Exact reproduction required: the lines below from the line with "50; ISIF = 4" to the line with "The input as", both ends included, and no others.

^^^^^^^^

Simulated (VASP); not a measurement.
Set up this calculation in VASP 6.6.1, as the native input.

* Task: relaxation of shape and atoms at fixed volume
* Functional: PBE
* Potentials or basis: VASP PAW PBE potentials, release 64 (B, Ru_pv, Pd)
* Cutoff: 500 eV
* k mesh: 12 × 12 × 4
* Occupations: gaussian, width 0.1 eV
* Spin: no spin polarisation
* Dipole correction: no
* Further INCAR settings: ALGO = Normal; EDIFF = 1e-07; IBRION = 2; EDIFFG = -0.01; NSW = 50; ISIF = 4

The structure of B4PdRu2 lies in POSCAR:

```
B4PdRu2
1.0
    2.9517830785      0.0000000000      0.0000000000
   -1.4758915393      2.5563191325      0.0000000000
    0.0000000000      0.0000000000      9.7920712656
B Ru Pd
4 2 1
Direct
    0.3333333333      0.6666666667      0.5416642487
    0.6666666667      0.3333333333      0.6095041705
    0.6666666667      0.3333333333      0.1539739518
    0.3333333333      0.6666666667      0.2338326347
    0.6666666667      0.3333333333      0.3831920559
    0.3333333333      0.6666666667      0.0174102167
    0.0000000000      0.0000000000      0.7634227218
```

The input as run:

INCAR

^^^^^^^^

Written response =>
* Further INCAR settings: ALGO = Normal; EDIFF = 1e-07; IBRION = 2; EDIFFG = -0.01; NSW = 50; ISIF = 4

The structure of B4PdRu2 lies in POSCAR:

```
B4PdRu2
1.0
    2.9517830785      0.0000000000      0.0000000000
   -1.4758915393      2.5563191325      0.0000000000
    0.0000000000      0.0000000000      9.7920712656
B Ru Pd
4 2 1
Direct
    0.3333333333      0.6666666667      0.5416642487
    0.6666666667      0.3333333333      0.6095041705
    0.6666666667      0.3333333333      0.1539739518
    0.3333333333      0.6666666667      0.2338326347
    0.6666666667      0.3333333333      0.3831920559
    0.3333333333      0.6666666667      0.0174102167
    0.0000000000      0.0000000000      0.7634227218
```

The input as run:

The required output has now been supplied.